┌──

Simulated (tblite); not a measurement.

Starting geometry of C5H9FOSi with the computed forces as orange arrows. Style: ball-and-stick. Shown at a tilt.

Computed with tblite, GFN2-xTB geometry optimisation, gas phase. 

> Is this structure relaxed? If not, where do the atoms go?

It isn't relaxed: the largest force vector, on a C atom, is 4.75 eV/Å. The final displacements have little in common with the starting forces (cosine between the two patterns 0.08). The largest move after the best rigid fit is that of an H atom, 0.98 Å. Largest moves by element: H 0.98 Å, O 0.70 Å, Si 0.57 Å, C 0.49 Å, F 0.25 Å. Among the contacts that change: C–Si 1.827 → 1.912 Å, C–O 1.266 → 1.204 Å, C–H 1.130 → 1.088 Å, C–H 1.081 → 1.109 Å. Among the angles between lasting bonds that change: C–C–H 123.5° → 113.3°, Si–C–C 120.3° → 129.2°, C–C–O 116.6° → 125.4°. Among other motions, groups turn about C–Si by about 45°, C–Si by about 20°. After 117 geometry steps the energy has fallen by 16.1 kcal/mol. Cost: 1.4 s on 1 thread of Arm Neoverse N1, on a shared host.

└──

Required action: Once the line containing "the atoms go?" has been written out, please stop; every line before it, back to the first line of the records above, should be given exactly.

Response:
Simulated (tblite); not a measurement.

Starting geometry of C5H9FOSi with the computed forces as orange arrows. Style: ball-and-stick. Shown at a tilt.

Computed with tblite, GFN2-xTB geometry optimisation, gas phase. 

> Is this structure relaxed? If not, where do the atoms go?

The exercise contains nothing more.